* **Assigned task**
The full set of entries is to be returned word for word.

* **Dataset records**
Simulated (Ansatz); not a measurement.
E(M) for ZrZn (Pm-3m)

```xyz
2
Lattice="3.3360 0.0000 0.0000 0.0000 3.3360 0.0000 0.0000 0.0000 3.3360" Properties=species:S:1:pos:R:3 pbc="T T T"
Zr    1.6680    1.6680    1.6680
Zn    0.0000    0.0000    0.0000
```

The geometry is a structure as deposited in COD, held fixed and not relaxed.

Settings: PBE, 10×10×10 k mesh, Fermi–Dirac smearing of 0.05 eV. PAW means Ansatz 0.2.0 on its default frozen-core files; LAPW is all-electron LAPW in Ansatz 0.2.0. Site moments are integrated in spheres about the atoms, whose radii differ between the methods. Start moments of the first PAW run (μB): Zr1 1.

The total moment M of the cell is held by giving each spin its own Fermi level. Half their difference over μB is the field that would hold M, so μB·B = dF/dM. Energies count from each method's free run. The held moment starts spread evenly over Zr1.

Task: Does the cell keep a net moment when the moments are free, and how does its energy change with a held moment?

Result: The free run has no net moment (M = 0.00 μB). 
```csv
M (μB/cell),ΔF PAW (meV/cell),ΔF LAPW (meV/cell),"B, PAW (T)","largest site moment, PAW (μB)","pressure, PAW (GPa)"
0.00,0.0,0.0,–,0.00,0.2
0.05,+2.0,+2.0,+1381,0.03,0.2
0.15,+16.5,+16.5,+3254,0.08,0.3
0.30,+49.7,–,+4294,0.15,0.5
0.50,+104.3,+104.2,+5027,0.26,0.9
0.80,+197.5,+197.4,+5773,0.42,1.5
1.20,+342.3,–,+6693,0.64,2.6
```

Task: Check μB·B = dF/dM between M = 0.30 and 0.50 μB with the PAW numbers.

* **Task output**
Simulated (Ansatz); not a measurement.
E(M) for ZrZn (Pm-3m)

```xyz
2
Lattice="3.3360 0.0000 0.0000 0.0000 3.3360 0.0000 0.0000 0.0000 3.3360" Properties=species:S:1:pos:R:3 pbc="T T T"
Zr    1.6680    1.6680    1.6680
Zn    0.0000    0.0000    0.0000
```

The geometry is a structure as deposited in COD, held fixed and not relaxed.

Settings: PBE, 10×10×10 k mesh, Fermi–Dirac smearing of 0.05 eV. PAW means Ansatz 0.2.0 on its default frozen-core files; LAPW is all-electron LAPW in Ansatz 0.2.0. Site moments are integrated in spheres about the atoms, whose radii differ between the methods. Start moments of the first PAW run (μB): Zr1 1.

The total moment M of the cell is held by giving each spin its own Fermi level. Half their difference over μB is the field that would hold M, so μB·B = dF/dM. Energies count from each method's free run. The held moment starts spread evenly over Zr1.

Task: Does the cell keep a net moment when the moments are free, and how does its energy change with a held moment?

Result: The free run has no net moment (M = 0.00 μB). 
```csv
M (μB/cell),ΔF PAW (meV/cell),ΔF LAPW (meV/cell),"B, PAW (T)","largest site moment, PAW (μB)","pressure, PAW (GPa)"
0.00,0.0,0.0,–,0.00,0.2
0.05,+2.0,+2.0,+1381,0.03,0.2
0.15,+16.5,+16.5,+3254,0.08,0.3
0.30,+49.7,–,+4294,0.15,0.5
0.50,+104.3,+104.2,+5027,0.26,0.9
0.80,+197.5,+197.4,+5773,0.42,1.5
1.20,+342.3,–,+6693,0.64,2.6
```

Task: Check μB·B = dF/dM between M = 0.30 and 0.50 μB with the PAW numbers.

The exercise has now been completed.